Assigned task
Copy, word for word, the lines of the entries below between the one with "# Two Ansatz runs on CsI" and the one with "Spin–orbit coupling is", inclusive, and leave out everything else.

Provided records
[Start of section]
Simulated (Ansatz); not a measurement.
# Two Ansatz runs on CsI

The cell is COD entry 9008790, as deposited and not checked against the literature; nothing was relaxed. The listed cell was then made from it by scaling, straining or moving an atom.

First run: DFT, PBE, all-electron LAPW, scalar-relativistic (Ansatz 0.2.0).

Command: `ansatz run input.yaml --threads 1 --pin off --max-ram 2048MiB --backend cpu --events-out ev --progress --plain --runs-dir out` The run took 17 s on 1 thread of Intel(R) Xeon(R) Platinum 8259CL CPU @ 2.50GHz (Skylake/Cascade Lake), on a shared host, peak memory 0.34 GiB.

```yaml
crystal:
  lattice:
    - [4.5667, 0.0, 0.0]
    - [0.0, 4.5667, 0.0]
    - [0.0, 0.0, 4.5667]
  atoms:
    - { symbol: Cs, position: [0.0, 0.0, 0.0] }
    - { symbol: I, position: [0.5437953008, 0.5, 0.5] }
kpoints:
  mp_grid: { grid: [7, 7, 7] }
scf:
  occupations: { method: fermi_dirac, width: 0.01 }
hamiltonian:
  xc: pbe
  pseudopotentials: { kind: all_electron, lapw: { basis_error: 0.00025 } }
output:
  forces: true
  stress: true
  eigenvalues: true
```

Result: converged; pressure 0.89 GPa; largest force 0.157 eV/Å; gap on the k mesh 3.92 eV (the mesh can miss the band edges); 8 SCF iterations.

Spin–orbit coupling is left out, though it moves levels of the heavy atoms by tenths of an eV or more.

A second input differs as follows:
[End of section]

Written reply
# Two Ansatz runs on CsI

The cell is COD entry 9008790, as deposited and not checked against the literature; nothing was relaxed. The listed cell was then made from it by scaling, straining or moving an atom.

First run: DFT, PBE, all-electron LAPW, scalar-relativistic (Ansatz 0.2.0).

Command: `ansatz run input.yaml --threads 1 --pin off --max-ram 2048MiB --backend cpu --events-out ev --progress --plain --runs-dir out` The run took 17 s on 1 thread of Intel(R) Xeon(R) Platinum 8259CL CPU @ 2.50GHz (Skylake/Cascade Lake), on a shared host, peak memory 0.34 GiB.

```yaml
crystal:
  lattice:
    - [4.5667, 0.0, 0.0]
    - [0.0, 4.5667, 0.0]
    - [0.0, 0.0, 4.5667]
  atoms:
    - { symbol: Cs, position: [0.0, 0.0, 0.0] }
    - { symbol: I, position: [0.5437953008, 0.5, 0.5] }
kpoints:
  mp_grid: { grid: [7, 7, 7] }
scf:
  occupations: { method: fermi_dirac, width: 0.01 }
hamiltonian:
  xc: pbe
  pseudopotentials: { kind: all_electron, lapw: { basis_error: 0.00025 } }
output:
  forces: true
  stress: true
  eigenvalues: true
```

Result: converged; pressure 0.89 GPa; largest force 0.157 eV/Å; gap on the k mesh 3.92 eV (the mesh can miss the band edges); 8 SCF iterations.

Spin–orbit coupling is left out, though it moves levels of the heavy atoms by tenths of an eV or more.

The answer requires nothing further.